WORK TASK |
Your answer should consist only of the lines below from the one with "Figure: ball-and-stick view" through the one with "The structure was", copied exactly.

*** Begin section ***

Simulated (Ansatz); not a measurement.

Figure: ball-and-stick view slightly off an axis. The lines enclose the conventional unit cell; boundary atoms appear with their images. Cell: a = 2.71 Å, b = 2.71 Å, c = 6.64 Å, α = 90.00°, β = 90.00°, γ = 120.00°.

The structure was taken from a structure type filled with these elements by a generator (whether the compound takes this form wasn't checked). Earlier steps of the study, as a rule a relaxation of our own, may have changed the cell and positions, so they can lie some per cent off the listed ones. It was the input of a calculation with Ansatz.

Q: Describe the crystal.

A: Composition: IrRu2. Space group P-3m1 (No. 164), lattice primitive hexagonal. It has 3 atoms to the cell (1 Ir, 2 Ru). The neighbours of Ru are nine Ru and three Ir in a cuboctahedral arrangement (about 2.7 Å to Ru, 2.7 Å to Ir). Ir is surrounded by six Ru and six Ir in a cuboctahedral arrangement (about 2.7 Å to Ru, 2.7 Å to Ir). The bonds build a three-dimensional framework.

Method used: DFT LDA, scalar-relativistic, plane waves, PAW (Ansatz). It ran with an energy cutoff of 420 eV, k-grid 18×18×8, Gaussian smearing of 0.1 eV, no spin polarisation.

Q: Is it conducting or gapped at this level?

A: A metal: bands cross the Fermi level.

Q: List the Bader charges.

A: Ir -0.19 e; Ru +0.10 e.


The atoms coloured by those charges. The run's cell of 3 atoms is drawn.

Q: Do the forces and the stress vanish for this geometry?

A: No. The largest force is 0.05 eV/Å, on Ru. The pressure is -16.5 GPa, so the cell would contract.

*** End section ***

PROBLEM SOLUTION |
Figure: ball-and-stick view slightly off an axis. The lines enclose the conventional unit cell; boundary atoms appear with their images. Cell: a = 2.71 Å, b = 2.71 Å, c = 6.64 Å, α = 90.00°, β = 90.00°, γ = 120.00°.

The structure was taken from a structure type filled with these elements by a generator (whether the compound takes this form wasn't checked). Earlier steps of the study, as a rule a relaxation of our own, may have changed the cell and positions, so they can lie some per cent off the listed ones. It was the input of a calculation with Ansatz.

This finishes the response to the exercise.